## [Given data]
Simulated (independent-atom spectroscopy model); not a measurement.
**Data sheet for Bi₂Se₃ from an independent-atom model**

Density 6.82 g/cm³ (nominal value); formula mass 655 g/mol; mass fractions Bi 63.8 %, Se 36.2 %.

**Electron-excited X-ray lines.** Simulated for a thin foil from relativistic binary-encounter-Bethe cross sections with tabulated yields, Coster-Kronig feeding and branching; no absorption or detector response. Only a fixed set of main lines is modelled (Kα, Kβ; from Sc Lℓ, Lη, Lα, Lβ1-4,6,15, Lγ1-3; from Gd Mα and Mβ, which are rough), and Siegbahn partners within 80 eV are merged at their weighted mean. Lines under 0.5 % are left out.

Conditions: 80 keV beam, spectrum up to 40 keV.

## [Activity]
Please give again only the lines from the start of the material through the line holding "are left out.", exactly as they are written.

## [Exercise response]
Simulated (independent-atom spectroscopy model); not a measurement.
**Data sheet for Bi₂Se₃ from an independent-atom model**

Density 6.82 g/cm³ (nominal value); formula mass 655 g/mol; mass fractions Bi 63.8 %, Se 36.2 %.

**Electron-excited X-ray lines.** Simulated for a thin foil from relativistic binary-encounter-Bethe cross sections with tabulated yields, Coster-Kronig feeding and branching; no absorption or detector response. Only a fixed set of main lines is modelled (Kα, Kβ; from Sc Lℓ, Lη, Lα, Lβ1-4,6,15, Lγ1-3; from Gd Mα and Mβ, which are rough), and Siegbahn partners within 80 eV are merged at their weighted mean. Lines under 0.5 % are left out.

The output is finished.